### Required action
Each line of the entries, from the first to the line containing "mesh | 6 × 6 × 1 |", is to be transcribed exactly as it stands; include no other lines.

### Material shown
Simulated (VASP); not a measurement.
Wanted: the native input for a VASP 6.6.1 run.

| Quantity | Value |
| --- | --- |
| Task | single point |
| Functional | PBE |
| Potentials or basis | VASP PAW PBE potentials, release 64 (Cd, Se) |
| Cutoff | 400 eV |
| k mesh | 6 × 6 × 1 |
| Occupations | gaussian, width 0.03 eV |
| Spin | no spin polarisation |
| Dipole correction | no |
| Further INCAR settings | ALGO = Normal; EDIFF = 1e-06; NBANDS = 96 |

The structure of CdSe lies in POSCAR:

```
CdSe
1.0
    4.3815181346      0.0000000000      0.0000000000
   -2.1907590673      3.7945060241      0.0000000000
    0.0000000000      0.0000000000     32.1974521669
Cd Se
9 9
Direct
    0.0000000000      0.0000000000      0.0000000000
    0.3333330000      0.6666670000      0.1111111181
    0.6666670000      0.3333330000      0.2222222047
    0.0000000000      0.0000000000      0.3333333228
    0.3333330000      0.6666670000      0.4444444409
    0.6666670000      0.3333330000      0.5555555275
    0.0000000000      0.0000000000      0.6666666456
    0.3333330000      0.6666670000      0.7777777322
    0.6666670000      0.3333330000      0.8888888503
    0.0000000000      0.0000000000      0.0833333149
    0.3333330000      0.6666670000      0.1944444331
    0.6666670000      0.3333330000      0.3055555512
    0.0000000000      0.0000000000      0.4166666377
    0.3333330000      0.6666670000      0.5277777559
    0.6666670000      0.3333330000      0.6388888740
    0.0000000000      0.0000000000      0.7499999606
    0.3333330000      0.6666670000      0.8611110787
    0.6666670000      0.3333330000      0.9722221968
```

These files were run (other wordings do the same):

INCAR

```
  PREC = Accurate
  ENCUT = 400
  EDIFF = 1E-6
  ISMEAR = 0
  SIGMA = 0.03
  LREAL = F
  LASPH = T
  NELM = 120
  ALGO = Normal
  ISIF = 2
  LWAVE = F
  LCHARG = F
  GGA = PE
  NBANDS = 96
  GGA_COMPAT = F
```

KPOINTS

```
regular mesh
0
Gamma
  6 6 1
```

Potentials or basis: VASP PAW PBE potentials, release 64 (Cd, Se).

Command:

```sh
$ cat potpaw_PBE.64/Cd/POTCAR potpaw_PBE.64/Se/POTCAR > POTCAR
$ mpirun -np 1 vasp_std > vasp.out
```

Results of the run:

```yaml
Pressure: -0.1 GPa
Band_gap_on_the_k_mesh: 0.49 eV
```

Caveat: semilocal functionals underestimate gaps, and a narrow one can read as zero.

### Task solution
Simulated (VASP); not a measurement.
Wanted: the native input for a VASP 6.6.1 run.

| Quantity | Value |
| --- | --- |
| Task | single point |
| Functional | PBE |
| Potentials or basis | VASP PAW PBE potentials, release 64 (Cd, Se) |
| Cutoff | 400 eV |
| k mesh | 6 × 6 × 1 |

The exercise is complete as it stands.